______

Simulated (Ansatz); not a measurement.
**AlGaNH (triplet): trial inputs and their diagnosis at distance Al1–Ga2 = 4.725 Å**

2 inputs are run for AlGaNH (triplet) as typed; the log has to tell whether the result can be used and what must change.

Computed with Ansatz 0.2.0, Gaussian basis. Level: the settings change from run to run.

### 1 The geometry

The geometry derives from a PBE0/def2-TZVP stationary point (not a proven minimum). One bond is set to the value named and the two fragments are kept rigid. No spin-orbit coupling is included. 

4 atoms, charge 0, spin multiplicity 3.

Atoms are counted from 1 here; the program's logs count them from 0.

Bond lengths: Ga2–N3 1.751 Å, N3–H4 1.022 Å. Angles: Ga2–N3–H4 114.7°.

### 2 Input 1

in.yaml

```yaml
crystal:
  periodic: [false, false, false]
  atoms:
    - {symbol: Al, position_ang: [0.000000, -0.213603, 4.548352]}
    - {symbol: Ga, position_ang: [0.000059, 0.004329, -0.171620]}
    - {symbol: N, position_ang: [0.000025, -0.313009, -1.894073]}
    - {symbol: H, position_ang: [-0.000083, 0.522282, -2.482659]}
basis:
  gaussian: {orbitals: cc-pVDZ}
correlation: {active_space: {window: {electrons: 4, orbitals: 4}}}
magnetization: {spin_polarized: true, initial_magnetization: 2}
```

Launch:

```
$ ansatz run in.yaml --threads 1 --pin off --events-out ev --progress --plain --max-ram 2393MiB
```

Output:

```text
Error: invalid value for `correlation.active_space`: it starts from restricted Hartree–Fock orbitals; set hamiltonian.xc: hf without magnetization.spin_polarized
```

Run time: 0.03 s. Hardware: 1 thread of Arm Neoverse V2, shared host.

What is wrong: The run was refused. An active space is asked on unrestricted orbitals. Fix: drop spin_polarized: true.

______

▶ **ACTION ITEM**
Give back, verbatim, the lines from the top of the entries above through the line containing "4 atoms, charge 0, spin multiplicity 3.".

▶ **EXERCISE OUTPUT**
Simulated (Ansatz); not a measurement.
**AlGaNH (triplet): trial inputs and their diagnosis at distance Al1–Ga2 = 4.725 Å**

2 inputs are run for AlGaNH (triplet) as typed; the log has to tell whether the result can be used and what must change.

Computed with Ansatz 0.2.0, Gaussian basis. Level: the settings change from run to run.

### 1 The geometry

The geometry derives from a PBE0/def2-TZVP stationary point (not a proven minimum). One bond is set to the value named and the two fragments are kept rigid. No spin-orbit coupling is included. 

4 atoms, charge 0, spin multiplicity 3.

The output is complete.